* WORK INSTRUCTION: Write out every line of the material exactly as it appears.

* DATA UNDER STUDY:
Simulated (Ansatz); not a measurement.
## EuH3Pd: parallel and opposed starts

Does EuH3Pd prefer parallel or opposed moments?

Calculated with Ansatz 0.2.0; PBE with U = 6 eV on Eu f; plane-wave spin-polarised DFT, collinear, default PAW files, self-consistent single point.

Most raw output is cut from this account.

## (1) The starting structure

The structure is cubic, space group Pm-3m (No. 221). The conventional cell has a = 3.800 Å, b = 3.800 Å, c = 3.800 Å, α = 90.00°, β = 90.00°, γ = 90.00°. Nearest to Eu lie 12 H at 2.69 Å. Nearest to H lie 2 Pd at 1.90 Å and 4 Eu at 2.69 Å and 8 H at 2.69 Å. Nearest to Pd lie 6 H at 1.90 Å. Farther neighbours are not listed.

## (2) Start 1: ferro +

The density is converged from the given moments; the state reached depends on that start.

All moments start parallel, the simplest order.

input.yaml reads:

* WRITTEN REPLY:
Simulated (Ansatz); not a measurement.
## EuH3Pd: parallel and opposed starts

Does EuH3Pd prefer parallel or opposed moments?

Calculated with Ansatz 0.2.0; PBE with U = 6 eV on Eu f; plane-wave spin-polarised DFT, collinear, default PAW files, self-consistent single point.

Most raw output is cut from this account.

## (1) The starting structure

The structure is cubic, space group Pm-3m (No. 221). The conventional cell has a = 3.800 Å, b = 3.800 Å, c = 3.800 Å, α = 90.00°, β = 90.00°, γ = 90.00°. Nearest to Eu lie 12 H at 2.69 Å. Nearest to H lie 2 Pd at 1.90 Å and 4 Eu at 2.69 Å and 8 H at 2.69 Å. Nearest to Pd lie 6 H at 1.90 Å. Farther neighbours are not listed.

## (2) Start 1: ferro +

The density is converged from the given moments; the state reached depends on that start.

All moments start parallel, the simplest order.

input.yaml reads:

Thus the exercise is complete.